• **WORK ORDER**:
In the records that follow, the lines from the one containing "(1) -0.37 eV." to the one containing "(2) It stays", inclusive, are to be given again exactly.

• **PROVIDED INFORMATION**:
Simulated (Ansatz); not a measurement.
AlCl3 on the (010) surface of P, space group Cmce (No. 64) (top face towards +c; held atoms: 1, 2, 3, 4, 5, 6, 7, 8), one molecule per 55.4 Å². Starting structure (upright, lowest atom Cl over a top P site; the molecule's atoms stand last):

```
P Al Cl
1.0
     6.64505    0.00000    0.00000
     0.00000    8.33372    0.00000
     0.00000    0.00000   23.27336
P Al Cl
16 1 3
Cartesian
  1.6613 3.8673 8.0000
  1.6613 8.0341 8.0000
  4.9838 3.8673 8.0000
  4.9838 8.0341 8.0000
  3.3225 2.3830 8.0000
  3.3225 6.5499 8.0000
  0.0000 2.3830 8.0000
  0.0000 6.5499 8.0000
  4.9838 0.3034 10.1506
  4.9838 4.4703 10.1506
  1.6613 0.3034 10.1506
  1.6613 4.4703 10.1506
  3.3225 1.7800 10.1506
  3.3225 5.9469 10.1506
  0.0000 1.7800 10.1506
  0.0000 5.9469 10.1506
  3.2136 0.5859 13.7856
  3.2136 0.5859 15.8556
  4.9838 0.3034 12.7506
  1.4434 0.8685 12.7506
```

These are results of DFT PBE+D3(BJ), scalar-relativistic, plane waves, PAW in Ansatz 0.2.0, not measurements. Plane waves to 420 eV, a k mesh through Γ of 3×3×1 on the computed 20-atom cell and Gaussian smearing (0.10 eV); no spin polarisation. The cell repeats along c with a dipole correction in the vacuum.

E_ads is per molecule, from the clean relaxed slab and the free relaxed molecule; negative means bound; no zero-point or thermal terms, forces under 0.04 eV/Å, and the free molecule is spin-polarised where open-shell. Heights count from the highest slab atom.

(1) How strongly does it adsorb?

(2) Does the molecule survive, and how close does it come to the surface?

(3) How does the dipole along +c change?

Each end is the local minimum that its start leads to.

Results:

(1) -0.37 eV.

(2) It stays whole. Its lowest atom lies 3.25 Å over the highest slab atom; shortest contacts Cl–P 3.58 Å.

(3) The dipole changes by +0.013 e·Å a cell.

• **WRITTEN REPLY**:
(1) -0.37 eV.

(2) It stays whole. Its lowest atom lies 3.25 Å over the highest slab atom; shortest contacts Cl–P 3.58 Å.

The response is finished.